ACTIVITY. Each record in the listing below is to be duplicated exactly.

GIVEN DATA.
____________

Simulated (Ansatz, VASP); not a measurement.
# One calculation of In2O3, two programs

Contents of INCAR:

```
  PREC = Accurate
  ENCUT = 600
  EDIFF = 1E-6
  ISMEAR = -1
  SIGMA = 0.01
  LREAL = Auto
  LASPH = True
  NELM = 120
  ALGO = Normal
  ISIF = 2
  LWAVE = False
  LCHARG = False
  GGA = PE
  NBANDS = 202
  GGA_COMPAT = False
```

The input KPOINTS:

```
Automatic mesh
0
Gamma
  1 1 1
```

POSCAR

____________

TASK ANSWER.
Simulated (Ansatz, VASP); not a measurement.
# One calculation of In2O3, two programs

Contents of INCAR:

```
  PREC = Accurate
  ENCUT = 600
  EDIFF = 1E-6
  ISMEAR = -1
  SIGMA = 0.01
  LREAL = Auto
  LASPH = True
  NELM = 120
  ALGO = Normal
  ISIF = 2
  LWAVE = False
  LCHARG = False
  GGA = PE
  NBANDS = 202
  GGA_COMPAT = False
```

The input KPOINTS:

```
Automatic mesh
0
Gamma
  1 1 1
```

POSCAR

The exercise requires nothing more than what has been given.